Assignment :: The material must be repeated exactly, with every line intact.

⁂
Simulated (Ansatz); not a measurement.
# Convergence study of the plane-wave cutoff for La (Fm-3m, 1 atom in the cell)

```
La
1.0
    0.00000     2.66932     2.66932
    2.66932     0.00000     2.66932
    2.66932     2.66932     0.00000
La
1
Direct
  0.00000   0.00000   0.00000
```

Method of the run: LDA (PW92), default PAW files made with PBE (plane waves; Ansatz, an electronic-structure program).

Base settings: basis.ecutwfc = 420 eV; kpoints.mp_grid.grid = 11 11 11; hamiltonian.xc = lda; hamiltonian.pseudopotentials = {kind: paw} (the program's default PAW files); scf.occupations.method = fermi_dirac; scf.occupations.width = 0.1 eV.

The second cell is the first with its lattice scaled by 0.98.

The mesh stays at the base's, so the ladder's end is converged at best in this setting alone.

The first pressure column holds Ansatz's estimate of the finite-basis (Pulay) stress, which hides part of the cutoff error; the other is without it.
⁂

Task result ::
Simulated (Ansatz); not a measurement.
# Convergence study of the plane-wave cutoff for La (Fm-3m, 1 atom in the cell)

```
La
1.0
    0.00000     2.66932     2.66932
    2.66932     0.00000     2.66932
    2.66932     2.66932     0.00000
La
1
Direct
  0.00000   0.00000   0.00000
```

Method of the run: LDA (PW92), default PAW files made with PBE (plane waves; Ansatz, an electronic-structure program).

Base settings: basis.ecutwfc = 420 eV; kpoints.mp_grid.grid = 11 11 11; hamiltonian.xc = lda; hamiltonian.pseudopotentials = {kind: paw} (the program's default PAW files); scf.occupations.method = fermi_dirac; scf.occupations.width = 0.1 eV.

The second cell is the first with its lattice scaled by 0.98.

The mesh stays at the base's, so the ladder's end is converged at best in this setting alone.

The first pressure column holds Ansatz's estimate of the finite-basis (Pulay) stress, which hides part of the cutoff error; the other is without it.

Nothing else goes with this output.